ASSIGNED TASK = Word for word, restate every record.

DATASET =
▼

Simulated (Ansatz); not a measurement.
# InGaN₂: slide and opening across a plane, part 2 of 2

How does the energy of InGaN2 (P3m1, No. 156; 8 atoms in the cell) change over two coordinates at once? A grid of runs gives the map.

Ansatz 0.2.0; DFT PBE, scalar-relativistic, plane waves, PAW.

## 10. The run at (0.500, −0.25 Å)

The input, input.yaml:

▲

TASK ANSWER =
Simulated (Ansatz); not a measurement.
# InGaN₂: slide and opening across a plane, part 2 of 2

How does the energy of InGaN2 (P3m1, No. 156; 8 atoms in the cell) change over two coordinates at once? A grid of runs gives the map.

Ansatz 0.2.0; DFT PBE, scalar-relativistic, plane waves, PAW.

## 10. The run at (0.500, −0.25 Å)

The input, input.yaml:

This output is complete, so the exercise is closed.